Work order
Before doing anything else, copy the entries below exactly.

Extracted records

╔══

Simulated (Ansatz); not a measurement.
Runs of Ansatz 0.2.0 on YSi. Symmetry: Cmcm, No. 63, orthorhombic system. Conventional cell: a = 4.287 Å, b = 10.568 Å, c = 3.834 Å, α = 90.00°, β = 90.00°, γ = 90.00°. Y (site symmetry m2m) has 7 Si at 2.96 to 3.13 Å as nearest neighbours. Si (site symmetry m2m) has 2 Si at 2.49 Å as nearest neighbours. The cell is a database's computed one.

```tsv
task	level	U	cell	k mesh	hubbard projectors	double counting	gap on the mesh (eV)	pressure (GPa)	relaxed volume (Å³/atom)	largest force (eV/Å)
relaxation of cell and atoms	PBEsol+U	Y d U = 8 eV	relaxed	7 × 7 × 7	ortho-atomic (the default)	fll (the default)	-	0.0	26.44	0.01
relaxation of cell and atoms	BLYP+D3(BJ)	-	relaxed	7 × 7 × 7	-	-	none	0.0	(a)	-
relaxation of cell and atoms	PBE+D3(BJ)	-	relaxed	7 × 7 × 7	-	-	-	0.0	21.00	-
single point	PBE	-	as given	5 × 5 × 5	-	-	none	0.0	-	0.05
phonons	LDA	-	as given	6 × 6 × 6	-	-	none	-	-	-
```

╚══

Exercise output
Simulated (Ansatz); not a measurement.
Runs of Ansatz 0.2.0 on YSi. Symmetry: Cmcm, No. 63, orthorhombic system. Conventional cell: a = 4.287 Å, b = 10.568 Å, c = 3.834 Å, α = 90.00°, β = 90.00°, γ = 90.00°. Y (site symmetry m2m) has 7 Si at 2.96 to 3.13 Å as nearest neighbours. Si (site symmetry m2m) has 2 Si at 2.49 Å as nearest neighbours. The cell is a database's computed one.

```tsv
task	level	U	cell	k mesh	hubbard projectors	double counting	gap on the mesh (eV)	pressure (GPa)	relaxed volume (Å³/atom)	largest force (eV/Å)
relaxation of cell and atoms	PBEsol+U	Y d U = 8 eV	relaxed	7 × 7 × 7	ortho-atomic (the default)	fll (the default)	-	0.0	26.44	0.01
relaxation of cell and atoms	BLYP+D3(BJ)	-	relaxed	7 × 7 × 7	-	-	none	0.0	(a)	-
relaxation of cell and atoms	PBE+D3(BJ)	-	relaxed	7 × 7 × 7	-	-	-	0.0	21.00	-
single point	PBE	-	as given	5 × 5 × 5	-	-	none	0.0	-	0.05
phonons	LDA	-	as given	6 × 6 × 6	-	-	none	-	-	-
```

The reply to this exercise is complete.